DATASET RECORDS:
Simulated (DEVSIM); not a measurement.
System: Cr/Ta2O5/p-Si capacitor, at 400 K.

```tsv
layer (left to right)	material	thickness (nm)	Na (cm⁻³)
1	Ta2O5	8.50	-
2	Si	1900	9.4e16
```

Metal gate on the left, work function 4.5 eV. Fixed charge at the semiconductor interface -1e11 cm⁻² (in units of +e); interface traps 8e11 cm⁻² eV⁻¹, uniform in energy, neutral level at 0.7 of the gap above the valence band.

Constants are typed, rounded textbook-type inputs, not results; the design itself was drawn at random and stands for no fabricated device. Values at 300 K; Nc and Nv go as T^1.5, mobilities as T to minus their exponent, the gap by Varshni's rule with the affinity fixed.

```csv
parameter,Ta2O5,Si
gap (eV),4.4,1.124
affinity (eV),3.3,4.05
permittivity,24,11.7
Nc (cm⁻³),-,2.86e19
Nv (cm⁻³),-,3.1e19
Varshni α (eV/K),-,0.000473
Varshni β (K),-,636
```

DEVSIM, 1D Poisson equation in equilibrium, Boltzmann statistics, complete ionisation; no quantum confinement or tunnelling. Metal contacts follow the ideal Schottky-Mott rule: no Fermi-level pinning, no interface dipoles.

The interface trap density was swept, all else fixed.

WORK ITEM: Reproduce the records above exactly as they appear.

WRITTEN SOLUTION:
Simulated (DEVSIM); not a measurement.
System: Cr/Ta2O5/p-Si capacitor, at 400 K.

```tsv
layer (left to right)	material	thickness (nm)	Na (cm⁻³)
1	Ta2O5	8.50	-
2	Si	1900	9.4e16
```

Metal gate on the left, work function 4.5 eV. Fixed charge at the semiconductor interface -1e11 cm⁻² (in units of +e); interface traps 8e11 cm⁻² eV⁻¹, uniform in energy, neutral level at 0.7 of the gap above the valence band.

Constants are typed, rounded textbook-type inputs, not results; the design itself was drawn at random and stands for no fabricated device. Values at 300 K; Nc and Nv go as T^1.5, mobilities as T to minus their exponent, the gap by Varshni's rule with the affinity fixed.

```csv
parameter,Ta2O5,Si
gap (eV),4.4,1.124
affinity (eV),3.3,4.05
permittivity,24,11.7
Nc (cm⁻³),-,2.86e19
Nv (cm⁻³),-,3.1e19
Varshni α (eV/K),-,0.000473
Varshni β (K),-,636
```

DEVSIM, 1D Poisson equation in equilibrium, Boltzmann statistics, complete ionisation; no quantum confinement or tunnelling. Metal contacts follow the ideal Schottky-Mott rule: no Fermi-level pinning, no interface dipoles.

The interface trap density was swept, all else fixed.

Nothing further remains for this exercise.